ENTRIES PROVIDED
· · · · ·

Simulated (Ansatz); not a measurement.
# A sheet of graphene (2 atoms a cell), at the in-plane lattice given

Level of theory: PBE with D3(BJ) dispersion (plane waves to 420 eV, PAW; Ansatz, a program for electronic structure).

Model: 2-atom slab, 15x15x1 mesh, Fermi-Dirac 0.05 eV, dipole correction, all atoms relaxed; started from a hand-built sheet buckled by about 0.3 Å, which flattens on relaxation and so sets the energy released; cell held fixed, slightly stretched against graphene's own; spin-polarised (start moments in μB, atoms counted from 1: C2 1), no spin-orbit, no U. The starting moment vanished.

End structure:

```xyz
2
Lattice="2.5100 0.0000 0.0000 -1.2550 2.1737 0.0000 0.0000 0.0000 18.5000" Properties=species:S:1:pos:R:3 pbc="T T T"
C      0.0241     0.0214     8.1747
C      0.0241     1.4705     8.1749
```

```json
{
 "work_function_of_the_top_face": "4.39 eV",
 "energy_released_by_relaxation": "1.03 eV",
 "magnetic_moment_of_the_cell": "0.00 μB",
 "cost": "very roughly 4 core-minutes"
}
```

· · · · ·

WORK REQUEST
Please make an exact copy of every record, leaving nothing out.

REPLY
Simulated (Ansatz); not a measurement.
# A sheet of graphene (2 atoms a cell), at the in-plane lattice given

Level of theory: PBE with D3(BJ) dispersion (plane waves to 420 eV, PAW; Ansatz, a program for electronic structure).

Model: 2-atom slab, 15x15x1 mesh, Fermi-Dirac 0.05 eV, dipole correction, all atoms relaxed; started from a hand-built sheet buckled by about 0.3 Å, which flattens on relaxation and so sets the energy released; cell held fixed, slightly stretched against graphene's own; spin-polarised (start moments in μB, atoms counted from 1: C2 1), no spin-orbit, no U. The starting moment vanished.

End structure:

```xyz
2
Lattice="2.5100 0.0000 0.0000 -1.2550 2.1737 0.0000 0.0000 0.0000 18.5000" Properties=species:S:1:pos:R:3 pbc="T T T"
C      0.0241     0.0214     8.1747
C      0.0241     1.4705     8.1749
```

```json
{
 "work_function_of_the_top_face": "4.39 eV",
 "energy_released_by_relaxation": "1.03 eV",
 "magnetic_moment_of_the_cell": "0.00 μB",
 "cost": "very roughly 4 core-minutes"
}
```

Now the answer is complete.